============
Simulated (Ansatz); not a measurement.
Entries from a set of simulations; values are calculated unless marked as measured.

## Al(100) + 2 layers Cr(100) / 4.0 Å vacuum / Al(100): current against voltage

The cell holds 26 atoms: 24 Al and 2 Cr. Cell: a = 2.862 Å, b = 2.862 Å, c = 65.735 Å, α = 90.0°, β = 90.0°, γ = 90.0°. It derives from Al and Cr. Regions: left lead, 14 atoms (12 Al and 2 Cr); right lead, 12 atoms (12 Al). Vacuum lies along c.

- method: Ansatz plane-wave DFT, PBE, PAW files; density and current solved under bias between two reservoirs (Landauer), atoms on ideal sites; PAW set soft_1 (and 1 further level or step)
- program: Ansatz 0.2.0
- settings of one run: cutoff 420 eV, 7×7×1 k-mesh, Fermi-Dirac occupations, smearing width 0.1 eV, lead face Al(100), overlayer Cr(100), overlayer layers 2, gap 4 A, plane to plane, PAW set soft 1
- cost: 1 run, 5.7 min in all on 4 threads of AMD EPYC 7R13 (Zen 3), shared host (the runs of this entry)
============

▶ Brief: What is needed is an exact reproduction of the data.

▶ Worked solution:
Simulated (Ansatz); not a measurement.
Entries from a set of simulations; values are calculated unless marked as measured.

## Al(100) + 2 layers Cr(100) / 4.0 Å vacuum / Al(100): current against voltage

The cell holds 26 atoms: 24 Al and 2 Cr. Cell: a = 2.862 Å, b = 2.862 Å, c = 65.735 Å, α = 90.0°, β = 90.0°, γ = 90.0°. It derives from Al and Cr. Regions: left lead, 14 atoms (12 Al and 2 Cr); right lead, 12 atoms (12 Al). Vacuum lies along c.

- method: Ansatz plane-wave DFT, PBE, PAW files; density and current solved under bias between two reservoirs (Landauer), atoms on ideal sites; PAW set soft_1 (and 1 further level or step)
- program: Ansatz 0.2.0
- settings of one run: cutoff 420 eV, 7×7×1 k-mesh, Fermi-Dirac occupations, smearing width 0.1 eV, lead face Al(100), overlayer Cr(100), overlayer layers 2, gap 4 A, plane to plane, PAW set soft 1
- cost: 1 run, 5.7 min in all on 4 threads of AMD EPYC 7R13 (Zen 3), shared host (the runs of this entry)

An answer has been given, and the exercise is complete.